*** Opening of Supplied information ***

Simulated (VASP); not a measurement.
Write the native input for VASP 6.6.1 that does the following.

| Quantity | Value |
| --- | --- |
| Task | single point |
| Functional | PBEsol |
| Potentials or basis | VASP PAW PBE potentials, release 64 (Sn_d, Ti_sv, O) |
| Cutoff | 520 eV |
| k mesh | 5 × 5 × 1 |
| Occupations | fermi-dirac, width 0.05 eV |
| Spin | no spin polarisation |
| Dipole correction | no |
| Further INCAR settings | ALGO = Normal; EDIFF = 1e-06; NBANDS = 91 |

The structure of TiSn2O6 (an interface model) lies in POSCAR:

*** Close of Supplied information ***

Work request:
Starting at the line that has "Cutoff | 520 eV |" in the records above, restate word for word every line until the one that has "NBANDS = 91 |", and include that one as well.

Response:
| Cutoff | 520 eV |
| k mesh | 5 × 5 × 1 |
| Occupations | fermi-dirac, width 0.05 eV |
| Spin | no spin polarisation |
| Dipole correction | no |
| Further INCAR settings | ALGO = Normal; EDIFF = 1e-06; NBANDS = 91 |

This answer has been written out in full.